== Work item ==
Give back the records in full, with every line exactly as it was.

== Dataset extract ==
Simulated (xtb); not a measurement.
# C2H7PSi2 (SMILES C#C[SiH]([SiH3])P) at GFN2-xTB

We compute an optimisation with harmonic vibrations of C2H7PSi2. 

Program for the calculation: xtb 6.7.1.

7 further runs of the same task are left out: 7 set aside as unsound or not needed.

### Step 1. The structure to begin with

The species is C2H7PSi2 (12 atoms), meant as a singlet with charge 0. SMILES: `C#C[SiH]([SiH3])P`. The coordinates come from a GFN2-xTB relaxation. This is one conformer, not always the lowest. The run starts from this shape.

== Task answer ==
Simulated (xtb); not a measurement.
# C2H7PSi2 (SMILES C#C[SiH]([SiH3])P) at GFN2-xTB

We compute an optimisation with harmonic vibrations of C2H7PSi2. 

Program for the calculation: xtb 6.7.1.

7 further runs of the same task are left out: 7 set aside as unsound or not needed.

### Step 1. The structure to begin with

The species is C2H7PSi2 (12 atoms), meant as a singlet with charge 0. SMILES: `C#C[SiH]([SiH3])P`. The coordinates come from a GFN2-xTB relaxation. This is one conformer, not always the lowest. The run starts from this shape.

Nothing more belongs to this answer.